WORK ITEM
The records follow. Retype them without a single change.

RECORD EXCERPTS
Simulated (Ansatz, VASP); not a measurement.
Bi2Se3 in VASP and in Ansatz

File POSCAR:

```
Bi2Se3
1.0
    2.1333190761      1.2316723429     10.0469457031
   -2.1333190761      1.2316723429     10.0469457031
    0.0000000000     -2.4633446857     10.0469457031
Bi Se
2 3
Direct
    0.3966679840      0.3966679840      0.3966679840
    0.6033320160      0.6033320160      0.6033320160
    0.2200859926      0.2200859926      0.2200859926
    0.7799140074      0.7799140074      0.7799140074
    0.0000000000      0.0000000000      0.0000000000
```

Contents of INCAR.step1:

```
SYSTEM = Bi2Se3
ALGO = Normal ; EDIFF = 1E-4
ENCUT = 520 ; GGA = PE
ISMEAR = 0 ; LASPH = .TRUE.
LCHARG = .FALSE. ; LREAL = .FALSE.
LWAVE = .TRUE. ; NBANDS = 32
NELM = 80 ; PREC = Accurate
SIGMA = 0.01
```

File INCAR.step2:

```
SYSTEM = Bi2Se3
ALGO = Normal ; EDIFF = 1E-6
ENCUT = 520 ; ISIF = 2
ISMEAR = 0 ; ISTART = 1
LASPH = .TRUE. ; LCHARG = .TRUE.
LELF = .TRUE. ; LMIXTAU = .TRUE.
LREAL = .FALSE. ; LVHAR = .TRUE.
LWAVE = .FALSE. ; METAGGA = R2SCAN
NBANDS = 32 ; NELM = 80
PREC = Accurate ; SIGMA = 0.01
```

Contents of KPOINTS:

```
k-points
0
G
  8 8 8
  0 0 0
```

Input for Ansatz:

WRITTEN SOLUTION
Simulated (Ansatz, VASP); not a measurement.
Bi2Se3 in VASP and in Ansatz

File POSCAR:

```
Bi2Se3
1.0
    2.1333190761      1.2316723429     10.0469457031
   -2.1333190761      1.2316723429     10.0469457031
    0.0000000000     -2.4633446857     10.0469457031
Bi Se
2 3
Direct
    0.3966679840      0.3966679840      0.3966679840
    0.6033320160      0.6033320160      0.6033320160
    0.2200859926      0.2200859926      0.2200859926
    0.7799140074      0.7799140074      0.7799140074
    0.0000000000      0.0000000000      0.0000000000
```

Contents of INCAR.step1:

```
SYSTEM = Bi2Se3
ALGO = Normal ; EDIFF = 1E-4
ENCUT = 520 ; GGA = PE
ISMEAR = 0 ; LASPH = .TRUE.
LCHARG = .FALSE. ; LREAL = .FALSE.
LWAVE = .TRUE. ; NBANDS = 32
NELM = 80 ; PREC = Accurate
SIGMA = 0.01
```

File INCAR.step2:

```
SYSTEM = Bi2Se3
ALGO = Normal ; EDIFF = 1E-6
ENCUT = 520 ; ISIF = 2
ISMEAR = 0 ; ISTART = 1
LASPH = .TRUE. ; LCHARG = .TRUE.
LELF = .TRUE. ; LMIXTAU = .TRUE.
LREAL = .FALSE. ; LVHAR = .TRUE.
LWAVE = .FALSE. ; METAGGA = R2SCAN
NBANDS = 32 ; NELM = 80
PREC = Accurate ; SIGMA = 0.01
```

Contents of KPOINTS:

```
k-points
0
G
  8 8 8
  0 0 0
```

Input for Ansatz:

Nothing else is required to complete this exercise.